• Work instruction: The listing should be returned in its entirety, exactly as given.

• Provided records:
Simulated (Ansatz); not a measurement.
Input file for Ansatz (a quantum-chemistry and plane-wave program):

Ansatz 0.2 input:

• Task response:
Simulated (Ansatz); not a measurement.
Input file for Ansatz (a quantum-chemistry and plane-wave program):

Ansatz 0.2 input:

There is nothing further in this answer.